#### WORK INSTRUCTION:
Please transcribe the data that follows exactly, from its first line through the line that contains "plane waves |".

#### SUPPLIED MATERIAL:
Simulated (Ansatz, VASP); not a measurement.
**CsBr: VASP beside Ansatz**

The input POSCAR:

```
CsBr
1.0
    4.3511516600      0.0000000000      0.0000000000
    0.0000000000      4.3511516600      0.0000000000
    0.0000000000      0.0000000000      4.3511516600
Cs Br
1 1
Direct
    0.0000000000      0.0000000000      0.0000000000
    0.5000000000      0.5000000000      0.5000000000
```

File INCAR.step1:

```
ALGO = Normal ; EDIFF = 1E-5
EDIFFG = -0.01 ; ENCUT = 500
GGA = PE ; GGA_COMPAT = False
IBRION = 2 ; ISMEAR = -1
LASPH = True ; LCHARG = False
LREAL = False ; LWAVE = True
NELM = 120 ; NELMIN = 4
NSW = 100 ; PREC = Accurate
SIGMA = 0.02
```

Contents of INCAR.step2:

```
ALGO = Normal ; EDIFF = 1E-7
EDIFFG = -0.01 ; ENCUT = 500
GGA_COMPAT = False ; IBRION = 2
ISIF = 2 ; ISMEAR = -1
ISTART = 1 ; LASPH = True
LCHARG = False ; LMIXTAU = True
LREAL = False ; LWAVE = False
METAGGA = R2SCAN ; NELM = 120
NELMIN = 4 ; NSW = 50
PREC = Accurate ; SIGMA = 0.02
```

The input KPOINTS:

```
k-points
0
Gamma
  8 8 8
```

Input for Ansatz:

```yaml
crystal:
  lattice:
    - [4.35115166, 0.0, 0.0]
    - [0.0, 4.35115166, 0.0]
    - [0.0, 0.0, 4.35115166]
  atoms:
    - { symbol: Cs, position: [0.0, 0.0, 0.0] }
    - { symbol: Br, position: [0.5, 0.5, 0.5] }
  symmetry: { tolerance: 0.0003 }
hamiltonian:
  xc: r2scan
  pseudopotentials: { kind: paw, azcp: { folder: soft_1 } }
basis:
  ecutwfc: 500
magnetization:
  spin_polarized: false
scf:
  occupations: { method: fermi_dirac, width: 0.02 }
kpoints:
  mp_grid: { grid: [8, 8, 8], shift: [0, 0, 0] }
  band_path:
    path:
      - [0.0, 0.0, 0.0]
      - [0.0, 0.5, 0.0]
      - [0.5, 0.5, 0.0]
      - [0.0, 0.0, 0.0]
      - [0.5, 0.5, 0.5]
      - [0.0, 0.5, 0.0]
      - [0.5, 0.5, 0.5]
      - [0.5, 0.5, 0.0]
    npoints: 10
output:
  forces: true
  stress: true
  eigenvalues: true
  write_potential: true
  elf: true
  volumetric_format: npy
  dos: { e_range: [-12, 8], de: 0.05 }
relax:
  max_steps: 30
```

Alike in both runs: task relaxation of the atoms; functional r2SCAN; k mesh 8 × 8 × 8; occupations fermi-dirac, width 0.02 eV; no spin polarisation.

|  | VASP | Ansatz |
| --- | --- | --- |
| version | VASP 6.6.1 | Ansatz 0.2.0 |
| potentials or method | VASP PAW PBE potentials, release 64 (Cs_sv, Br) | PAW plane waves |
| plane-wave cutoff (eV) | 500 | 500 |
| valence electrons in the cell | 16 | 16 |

#### RESPONSE BOX:
Simulated (Ansatz, VASP); not a measurement.
**CsBr: VASP beside Ansatz**

The input POSCAR:

```
CsBr
1.0
    4.3511516600      0.0000000000      0.0000000000
    0.0000000000      4.3511516600      0.0000000000
    0.0000000000      0.0000000000      4.3511516600
Cs Br
1 1
Direct
    0.0000000000      0.0000000000      0.0000000000
    0.5000000000      0.5000000000      0.5000000000
```

File INCAR.step1:

```
ALGO = Normal ; EDIFF = 1E-5
EDIFFG = -0.01 ; ENCUT = 500
GGA = PE ; GGA_COMPAT = False
IBRION = 2 ; ISMEAR = -1
LASPH = True ; LCHARG = False
LREAL = False ; LWAVE = True
NELM = 120 ; NELMIN = 4
NSW = 100 ; PREC = Accurate
SIGMA = 0.02
```

Contents of INCAR.step2:

```
ALGO = Normal ; EDIFF = 1E-7
EDIFFG = -0.01 ; ENCUT = 500
GGA_COMPAT = False ; IBRION = 2
ISIF = 2 ; ISMEAR = -1
ISTART = 1 ; LASPH = True
LCHARG = False ; LMIXTAU = True
LREAL = False ; LWAVE = False
METAGGA = R2SCAN ; NELM = 120
NELMIN = 4 ; NSW = 50
PREC = Accurate ; SIGMA = 0.02
```

The input KPOINTS:

```
k-points
0
Gamma
  8 8 8
```

Input for Ansatz:

```yaml
crystal:
  lattice:
    - [4.35115166, 0.0, 0.0]
    - [0.0, 4.35115166, 0.0]
    - [0.0, 0.0, 4.35115166]
  atoms:
    - { symbol: Cs, position: [0.0, 0.0, 0.0] }
    - { symbol: Br, position: [0.5, 0.5, 0.5] }
  symmetry: { tolerance: 0.0003 }
hamiltonian:
  xc: r2scan
  pseudopotentials: { kind: paw, azcp: { folder: soft_1 } }
basis:
  ecutwfc: 500
magnetization:
  spin_polarized: false
scf:
  occupations: { method: fermi_dirac, width: 0.02 }
kpoints:
  mp_grid: { grid: [8, 8, 8], shift: [0, 0, 0] }
  band_path:
    path:
      - [0.0, 0.0, 0.0]
      - [0.0, 0.5, 0.0]
      - [0.5, 0.5, 0.0]
      - [0.0, 0.0, 0.0]
      - [0.5, 0.5, 0.5]
      - [0.0, 0.5, 0.0]
      - [0.5, 0.5, 0.5]
      - [0.5, 0.5, 0.0]
    npoints: 10
output:
  forces: true
  stress: true
  eigenvalues: true
  write_potential: true
  elf: true
  volumetric_format: npy
  dos: { e_range: [-12, 8], de: 0.05 }
relax:
  max_steps: 30
```

Alike in both runs: task relaxation of the atoms; functional r2SCAN; k mesh 8 × 8 × 8; occupations fermi-dirac, width 0.02 eV; no spin polarisation.

|  | VASP | Ansatz |
| --- | --- | --- |
| version | VASP 6.6.1 | Ansatz 0.2.0 |
| potentials or method | VASP PAW PBE potentials, release 64 (Cs_sv, Br) | PAW plane waves |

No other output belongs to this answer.